ASSIGNMENT — Please return the material exactly; leave no entry out.

——————

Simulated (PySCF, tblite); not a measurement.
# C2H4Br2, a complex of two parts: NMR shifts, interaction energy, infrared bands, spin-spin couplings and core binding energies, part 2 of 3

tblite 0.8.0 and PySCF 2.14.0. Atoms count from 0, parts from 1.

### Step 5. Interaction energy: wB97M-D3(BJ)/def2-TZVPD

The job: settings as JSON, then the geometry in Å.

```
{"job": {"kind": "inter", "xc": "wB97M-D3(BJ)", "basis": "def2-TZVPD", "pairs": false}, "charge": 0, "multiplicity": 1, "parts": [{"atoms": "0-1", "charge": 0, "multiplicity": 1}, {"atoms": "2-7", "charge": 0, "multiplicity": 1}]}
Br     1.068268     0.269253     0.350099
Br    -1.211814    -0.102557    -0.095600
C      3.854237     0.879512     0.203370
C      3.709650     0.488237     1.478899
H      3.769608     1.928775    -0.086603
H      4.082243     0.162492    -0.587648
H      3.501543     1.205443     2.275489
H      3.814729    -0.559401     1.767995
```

——————

RESPONSE AREA —
Simulated (PySCF, tblite); not a measurement.
# C2H4Br2, a complex of two parts: NMR shifts, interaction energy, infrared bands, spin-spin couplings and core binding energies, part 2 of 3

tblite 0.8.0 and PySCF 2.14.0. Atoms count from 0, parts from 1.

### Step 5. Interaction energy: wB97M-D3(BJ)/def2-TZVPD

The job: settings as JSON, then the geometry in Å.

```
{"job": {"kind": "inter", "xc": "wB97M-D3(BJ)", "basis": "def2-TZVPD", "pairs": false}, "charge": 0, "multiplicity": 1, "parts": [{"atoms": "0-1", "charge": 0, "multiplicity": 1}, {"atoms": "2-7", "charge": 0, "multiplicity": 1}]}
Br     1.068268     0.269253     0.350099
Br    -1.211814    -0.102557    -0.095600
C      3.854237     0.879512     0.203370
C      3.709650     0.488237     1.478899
H      3.769608     1.928775    -0.086603
H      4.082243     0.162492    -0.587648
H      3.501543     1.205443     2.275489
H      3.814729    -0.559401     1.767995
```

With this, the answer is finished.